Up to and including the line with "0.43 | 0.49 |", output the records exactly as they appear.

- _DATASET_:
%%
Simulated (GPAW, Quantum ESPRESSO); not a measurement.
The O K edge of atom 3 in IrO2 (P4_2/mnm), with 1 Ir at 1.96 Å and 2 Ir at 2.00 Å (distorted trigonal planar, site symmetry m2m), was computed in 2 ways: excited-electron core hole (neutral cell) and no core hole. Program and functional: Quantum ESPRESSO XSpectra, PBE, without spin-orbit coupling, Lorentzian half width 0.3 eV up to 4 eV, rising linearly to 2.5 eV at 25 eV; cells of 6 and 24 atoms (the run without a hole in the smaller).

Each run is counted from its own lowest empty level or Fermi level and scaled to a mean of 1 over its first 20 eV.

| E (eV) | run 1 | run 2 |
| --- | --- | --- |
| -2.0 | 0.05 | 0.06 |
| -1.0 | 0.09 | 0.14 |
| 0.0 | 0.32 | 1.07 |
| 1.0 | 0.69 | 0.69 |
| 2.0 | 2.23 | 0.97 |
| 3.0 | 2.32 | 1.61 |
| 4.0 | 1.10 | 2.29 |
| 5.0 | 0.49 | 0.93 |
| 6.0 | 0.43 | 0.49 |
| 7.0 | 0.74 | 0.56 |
%%

- _RESPONSE BOX_:
Simulated (GPAW, Quantum ESPRESSO); not a measurement.
The O K edge of atom 3 in IrO2 (P4_2/mnm), with 1 Ir at 1.96 Å and 2 Ir at 2.00 Å (distorted trigonal planar, site symmetry m2m), was computed in 2 ways: excited-electron core hole (neutral cell) and no core hole. Program and functional: Quantum ESPRESSO XSpectra, PBE, without spin-orbit coupling, Lorentzian half width 0.3 eV up to 4 eV, rising linearly to 2.5 eV at 25 eV; cells of 6 and 24 atoms (the run without a hole in the smaller).

Each run is counted from its own lowest empty level or Fermi level and scaled to a mean of 1 over its first 20 eV.

| E (eV) | run 1 | run 2 |
| --- | --- | --- |
| -2.0 | 0.05 | 0.06 |
| -1.0 | 0.09 | 0.14 |
| 0.0 | 0.32 | 1.07 |
| 1.0 | 0.69 | 0.69 |
| 2.0 | 2.23 | 0.97 |
| 3.0 | 2.32 | 1.61 |
| 4.0 | 1.10 | 2.29 |
| 5.0 | 0.49 | 0.93 |
| 6.0 | 0.43 | 0.49 |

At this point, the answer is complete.